• _ACTION ITEM_
For the entries below, print exactly the lines between the line holding "Computed with PHREEQC" and the line holding "Problem. Give the", inclusive, and nothing else.

• _GIVEN ENTRIES_
*** Begin section ***

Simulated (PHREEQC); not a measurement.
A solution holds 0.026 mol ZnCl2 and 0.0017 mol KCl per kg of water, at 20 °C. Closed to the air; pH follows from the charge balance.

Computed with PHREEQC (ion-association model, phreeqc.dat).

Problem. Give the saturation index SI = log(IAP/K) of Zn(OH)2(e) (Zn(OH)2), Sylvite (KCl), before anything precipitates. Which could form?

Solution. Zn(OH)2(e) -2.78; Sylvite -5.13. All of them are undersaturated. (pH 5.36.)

*** End section ***

• _TASK RESPONSE_
Computed with PHREEQC (ion-association model, phreeqc.dat).

Problem. Give the saturation index SI = log(IAP/K) of Zn(OH)2(e) (Zn(OH)2), Sylvite (KCl), before anything precipitates. Which could form?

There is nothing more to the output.